## ASSIGNED TASK
From the listing below, set down exactly the lines between the one holding "Potentials or basis: Ansatz PAW." and the one holding "What does it", inclusive. No other line is wanted.

## STUDY MATERIAL
****

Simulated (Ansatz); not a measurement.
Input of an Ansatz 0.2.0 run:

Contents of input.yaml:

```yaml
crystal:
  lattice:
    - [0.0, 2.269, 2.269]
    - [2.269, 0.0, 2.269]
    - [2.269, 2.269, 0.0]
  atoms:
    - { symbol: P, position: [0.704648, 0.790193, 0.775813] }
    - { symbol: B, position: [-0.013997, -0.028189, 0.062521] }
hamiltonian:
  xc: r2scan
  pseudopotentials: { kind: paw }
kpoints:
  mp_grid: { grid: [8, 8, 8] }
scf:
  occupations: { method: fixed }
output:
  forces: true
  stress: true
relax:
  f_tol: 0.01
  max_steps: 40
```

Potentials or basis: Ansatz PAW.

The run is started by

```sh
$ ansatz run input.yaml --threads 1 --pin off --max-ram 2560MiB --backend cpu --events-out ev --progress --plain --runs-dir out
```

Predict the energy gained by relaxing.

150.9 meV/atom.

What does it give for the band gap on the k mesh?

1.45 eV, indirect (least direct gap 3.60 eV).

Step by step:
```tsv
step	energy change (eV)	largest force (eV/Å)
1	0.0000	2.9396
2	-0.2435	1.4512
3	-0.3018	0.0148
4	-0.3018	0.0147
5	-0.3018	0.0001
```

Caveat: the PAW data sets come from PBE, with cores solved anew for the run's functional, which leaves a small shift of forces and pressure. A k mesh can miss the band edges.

****

## EXERCISE RESPONSE
Potentials or basis: Ansatz PAW.

The run is started by

```sh
$ ansatz run input.yaml --threads 1 --pin off --max-ram 2560MiB --backend cpu --events-out ev --progress --plain --runs-dir out
```

Predict the energy gained by relaxing.

150.9 meV/atom.

What does it give for the band gap on the k mesh?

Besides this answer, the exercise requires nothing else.